**DATASET RECORDS**
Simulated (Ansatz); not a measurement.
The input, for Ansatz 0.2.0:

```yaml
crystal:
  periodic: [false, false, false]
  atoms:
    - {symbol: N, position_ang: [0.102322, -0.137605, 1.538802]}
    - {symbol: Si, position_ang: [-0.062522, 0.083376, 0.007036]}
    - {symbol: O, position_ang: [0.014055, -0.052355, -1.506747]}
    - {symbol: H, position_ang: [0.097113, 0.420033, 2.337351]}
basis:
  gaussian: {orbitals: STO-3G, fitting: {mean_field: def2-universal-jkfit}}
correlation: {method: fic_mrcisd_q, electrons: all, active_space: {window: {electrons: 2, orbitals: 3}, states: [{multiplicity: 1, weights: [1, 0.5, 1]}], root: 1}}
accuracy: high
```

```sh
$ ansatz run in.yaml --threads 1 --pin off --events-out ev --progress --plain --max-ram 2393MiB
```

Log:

**ASSIGNED TASK**
The whole listing needs copying. Write it out exactly.

**WRITTEN RESPONSE**
Simulated (Ansatz); not a measurement.
The input, for Ansatz 0.2.0:

```yaml
crystal:
  periodic: [false, false, false]
  atoms:
    - {symbol: N, position_ang: [0.102322, -0.137605, 1.538802]}
    - {symbol: Si, position_ang: [-0.062522, 0.083376, 0.007036]}
    - {symbol: O, position_ang: [0.014055, -0.052355, -1.506747]}
    - {symbol: H, position_ang: [0.097113, 0.420033, 2.337351]}
basis:
  gaussian: {orbitals: STO-3G, fitting: {mean_field: def2-universal-jkfit}}
correlation: {method: fic_mrcisd_q, electrons: all, active_space: {window: {electrons: 2, orbitals: 3}, states: [{multiplicity: 1, weights: [1, 0.5, 1]}], root: 1}}
accuracy: high
```

```sh
$ ansatz run in.yaml --threads 1 --pin off --events-out ev --progress --plain --max-ram 2393MiB
```

Log:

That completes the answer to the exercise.